- [Assignment]:
Repeat the lines of the data exactly, from the first one through the one that contains "Pressure | -5.4 GPa |".

╭──

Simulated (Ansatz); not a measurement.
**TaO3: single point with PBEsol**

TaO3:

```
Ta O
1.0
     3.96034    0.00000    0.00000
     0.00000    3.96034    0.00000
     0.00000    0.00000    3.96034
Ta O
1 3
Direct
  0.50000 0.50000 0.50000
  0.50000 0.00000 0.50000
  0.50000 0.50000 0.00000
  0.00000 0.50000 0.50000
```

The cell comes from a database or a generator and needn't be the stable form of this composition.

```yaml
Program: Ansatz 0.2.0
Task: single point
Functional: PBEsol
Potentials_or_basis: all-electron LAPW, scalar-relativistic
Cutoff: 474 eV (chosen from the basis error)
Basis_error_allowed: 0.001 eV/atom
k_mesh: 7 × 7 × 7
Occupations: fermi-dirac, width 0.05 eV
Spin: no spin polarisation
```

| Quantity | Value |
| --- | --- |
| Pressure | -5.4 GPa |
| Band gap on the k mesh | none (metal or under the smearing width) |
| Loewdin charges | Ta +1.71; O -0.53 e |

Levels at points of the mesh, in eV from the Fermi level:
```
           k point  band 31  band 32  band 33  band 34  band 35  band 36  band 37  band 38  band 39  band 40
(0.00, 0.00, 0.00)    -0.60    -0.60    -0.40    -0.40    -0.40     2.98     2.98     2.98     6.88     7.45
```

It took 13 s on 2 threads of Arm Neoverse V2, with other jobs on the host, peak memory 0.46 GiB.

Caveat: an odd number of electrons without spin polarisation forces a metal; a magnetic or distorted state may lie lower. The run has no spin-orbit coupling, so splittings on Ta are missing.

╰──

- [Solution]:
Simulated (Ansatz); not a measurement.
**TaO3: single point with PBEsol**

TaO3:

```
Ta O
1.0
     3.96034    0.00000    0.00000
     0.00000    3.96034    0.00000
     0.00000    0.00000    3.96034
Ta O
1 3
Direct
  0.50000 0.50000 0.50000
  0.50000 0.00000 0.50000
  0.50000 0.50000 0.00000
  0.00000 0.50000 0.50000
```

The cell comes from a database or a generator and needn't be the stable form of this composition.

```yaml
Program: Ansatz 0.2.0
Task: single point
Functional: PBEsol
Potentials_or_basis: all-electron LAPW, scalar-relativistic
Cutoff: 474 eV (chosen from the basis error)
Basis_error_allowed: 0.001 eV/atom
k_mesh: 7 × 7 × 7
Occupations: fermi-dirac, width 0.05 eV
Spin: no spin polarisation
```

| Quantity | Value |
| --- | --- |
| Pressure | -5.4 GPa |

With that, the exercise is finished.